> _Source data_:
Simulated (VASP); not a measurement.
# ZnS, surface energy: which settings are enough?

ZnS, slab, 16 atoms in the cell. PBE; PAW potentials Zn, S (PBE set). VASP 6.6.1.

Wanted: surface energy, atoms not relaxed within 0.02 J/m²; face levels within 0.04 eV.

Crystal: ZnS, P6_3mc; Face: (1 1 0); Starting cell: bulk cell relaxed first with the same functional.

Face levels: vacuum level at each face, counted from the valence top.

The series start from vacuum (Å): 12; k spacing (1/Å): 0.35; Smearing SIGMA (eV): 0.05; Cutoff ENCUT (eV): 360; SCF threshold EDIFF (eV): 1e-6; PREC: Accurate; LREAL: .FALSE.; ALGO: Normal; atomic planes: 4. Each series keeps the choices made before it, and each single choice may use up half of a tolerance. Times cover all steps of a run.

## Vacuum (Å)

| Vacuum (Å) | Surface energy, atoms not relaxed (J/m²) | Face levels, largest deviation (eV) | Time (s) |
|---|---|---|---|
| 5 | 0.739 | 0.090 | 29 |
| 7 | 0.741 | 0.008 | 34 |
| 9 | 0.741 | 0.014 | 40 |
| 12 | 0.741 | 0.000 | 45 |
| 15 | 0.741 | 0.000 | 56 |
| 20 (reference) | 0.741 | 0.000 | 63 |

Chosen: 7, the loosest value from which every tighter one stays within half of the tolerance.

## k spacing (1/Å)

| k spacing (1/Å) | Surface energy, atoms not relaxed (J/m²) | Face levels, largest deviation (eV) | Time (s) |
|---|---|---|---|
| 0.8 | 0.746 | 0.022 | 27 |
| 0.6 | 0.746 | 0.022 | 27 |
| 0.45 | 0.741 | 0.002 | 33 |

> _Work request_: For the records above, restate every line word for word.

> _Exercise answer_:
Simulated (VASP); not a measurement.
# ZnS, surface energy: which settings are enough?

ZnS, slab, 16 atoms in the cell. PBE; PAW potentials Zn, S (PBE set). VASP 6.6.1.

Wanted: surface energy, atoms not relaxed within 0.02 J/m²; face levels within 0.04 eV.

Crystal: ZnS, P6_3mc; Face: (1 1 0); Starting cell: bulk cell relaxed first with the same functional.

Face levels: vacuum level at each face, counted from the valence top.

The series start from vacuum (Å): 12; k spacing (1/Å): 0.35; Smearing SIGMA (eV): 0.05; Cutoff ENCUT (eV): 360; SCF threshold EDIFF (eV): 1e-6; PREC: Accurate; LREAL: .FALSE.; ALGO: Normal; atomic planes: 4. Each series keeps the choices made before it, and each single choice may use up half of a tolerance. Times cover all steps of a run.

## Vacuum (Å)

| Vacuum (Å) | Surface energy, atoms not relaxed (J/m²) | Face levels, largest deviation (eV) | Time (s) |
|---|---|---|---|
| 5 | 0.739 | 0.090 | 29 |
| 7 | 0.741 | 0.008 | 34 |
| 9 | 0.741 | 0.014 | 40 |
| 12 | 0.741 | 0.000 | 45 |
| 15 | 0.741 | 0.000 | 56 |
| 20 (reference) | 0.741 | 0.000 | 63 |

Chosen: 7, the loosest value from which every tighter one stays within half of the tolerance.

## k spacing (1/Å)

| k spacing (1/Å) | Surface energy, atoms not relaxed (J/m²) | Face levels, largest deviation (eV) | Time (s) |
|---|---|---|---|
| 0.8 | 0.746 | 0.022 | 27 |
| 0.6 | 0.746 | 0.022 | 27 |
| 0.45 | 0.741 | 0.002 | 33 |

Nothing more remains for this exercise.